(Beginning of Information supplied)

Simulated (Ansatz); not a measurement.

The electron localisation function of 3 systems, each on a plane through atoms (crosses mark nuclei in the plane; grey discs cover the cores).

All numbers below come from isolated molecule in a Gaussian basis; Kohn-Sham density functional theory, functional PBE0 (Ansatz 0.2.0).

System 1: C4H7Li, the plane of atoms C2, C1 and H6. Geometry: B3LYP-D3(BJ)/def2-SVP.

(End of Information supplied)

** Work instruction **
Please give an exact restatement of only the lines from the beginning of the material above to the line with "All numbers below", inclusive.

** Answer section **
Simulated (Ansatz); not a measurement.

The electron localisation function of 3 systems, each on a plane through atoms (crosses mark nuclei in the plane; grey discs cover the cores).

All numbers below come from isolated molecule in a Gaussian basis; Kohn-Sham density functional theory, functional PBE0 (Ansatz 0.2.0).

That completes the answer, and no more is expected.